### Dataset excerpts:
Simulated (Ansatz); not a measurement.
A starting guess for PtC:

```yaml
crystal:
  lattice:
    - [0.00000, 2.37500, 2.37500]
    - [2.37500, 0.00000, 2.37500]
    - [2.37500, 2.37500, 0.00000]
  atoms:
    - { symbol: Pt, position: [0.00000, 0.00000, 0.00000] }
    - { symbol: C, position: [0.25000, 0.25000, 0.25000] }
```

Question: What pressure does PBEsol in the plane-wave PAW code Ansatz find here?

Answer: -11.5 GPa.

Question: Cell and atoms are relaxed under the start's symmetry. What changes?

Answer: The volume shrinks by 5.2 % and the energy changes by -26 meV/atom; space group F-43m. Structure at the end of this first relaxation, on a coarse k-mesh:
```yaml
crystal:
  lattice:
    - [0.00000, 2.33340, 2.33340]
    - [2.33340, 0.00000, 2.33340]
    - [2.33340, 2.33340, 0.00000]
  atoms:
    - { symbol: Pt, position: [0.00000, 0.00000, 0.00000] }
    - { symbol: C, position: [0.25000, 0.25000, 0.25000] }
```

### Required action:
The response must consist solely of the lines from the first line of the entries through the line containing "Question: Cell and", repeated exactly.

### Exercise solution:
Simulated (Ansatz); not a measurement.
A starting guess for PtC:

```yaml
crystal:
  lattice:
    - [0.00000, 2.37500, 2.37500]
    - [2.37500, 0.00000, 2.37500]
    - [2.37500, 2.37500, 0.00000]
  atoms:
    - { symbol: Pt, position: [0.00000, 0.00000, 0.00000] }
    - { symbol: C, position: [0.25000, 0.25000, 0.25000] }
```

Question: What pressure does PBEsol in the plane-wave PAW code Ansatz find here?

Answer: -11.5 GPa.

Question: Cell and atoms are relaxed under the start's symmetry. What changes?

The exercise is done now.